■ **Work order**:
Your job is to reproduce all of the data exactly.

Start of Supplied records

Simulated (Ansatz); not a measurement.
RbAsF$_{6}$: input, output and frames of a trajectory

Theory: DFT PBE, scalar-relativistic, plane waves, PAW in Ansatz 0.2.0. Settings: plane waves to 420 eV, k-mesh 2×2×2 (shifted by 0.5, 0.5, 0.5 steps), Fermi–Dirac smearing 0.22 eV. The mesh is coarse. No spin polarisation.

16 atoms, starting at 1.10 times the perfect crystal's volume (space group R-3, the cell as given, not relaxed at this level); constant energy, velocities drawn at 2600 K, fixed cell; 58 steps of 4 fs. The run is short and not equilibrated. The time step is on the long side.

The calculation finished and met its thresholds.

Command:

End of Supplied records

■ **Exercise output**:
Simulated (Ansatz); not a measurement.
RbAsF$_{6}$: input, output and frames of a trajectory

Theory: DFT PBE, scalar-relativistic, plane waves, PAW in Ansatz 0.2.0. Settings: plane waves to 420 eV, k-mesh 2×2×2 (shifted by 0.5, 0.5, 0.5 steps), Fermi–Dirac smearing 0.22 eV. The mesh is coarse. No spin polarisation.

16 atoms, starting at 1.10 times the perfect crystal's volume (space group R-3, the cell as given, not relaxed at this level); constant energy, velocities drawn at 2600 K, fixed cell; 58 steps of 4 fs. The run is short and not equilibrated. The time step is on the long side.

The calculation finished and met its thresholds.

Command:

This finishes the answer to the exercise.